BRIEF:
Exactly as they appear, restate the lines of the material, from the first through the one containing "Main program and".

----------------------------------------

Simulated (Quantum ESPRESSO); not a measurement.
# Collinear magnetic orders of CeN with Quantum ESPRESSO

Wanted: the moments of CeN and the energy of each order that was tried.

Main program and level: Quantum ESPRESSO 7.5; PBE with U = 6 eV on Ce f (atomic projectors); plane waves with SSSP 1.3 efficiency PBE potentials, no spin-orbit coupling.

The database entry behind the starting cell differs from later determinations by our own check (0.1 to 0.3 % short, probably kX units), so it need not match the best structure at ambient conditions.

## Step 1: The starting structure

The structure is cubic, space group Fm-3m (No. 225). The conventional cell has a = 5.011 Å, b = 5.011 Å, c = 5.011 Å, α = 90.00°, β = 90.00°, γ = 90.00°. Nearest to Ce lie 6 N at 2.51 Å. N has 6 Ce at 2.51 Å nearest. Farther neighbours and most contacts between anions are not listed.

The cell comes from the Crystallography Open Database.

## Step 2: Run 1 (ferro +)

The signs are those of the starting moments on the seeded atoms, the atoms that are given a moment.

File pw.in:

----------------------------------------

TASK OUTPUT:
Simulated (Quantum ESPRESSO); not a measurement.
# Collinear magnetic orders of CeN with Quantum ESPRESSO

Wanted: the moments of CeN and the energy of each order that was tried.

Main program and level: Quantum ESPRESSO 7.5; PBE with U = 6 eV on Ce f (atomic projectors); plane waves with SSSP 1.3 efficiency PBE potentials, no spin-orbit coupling.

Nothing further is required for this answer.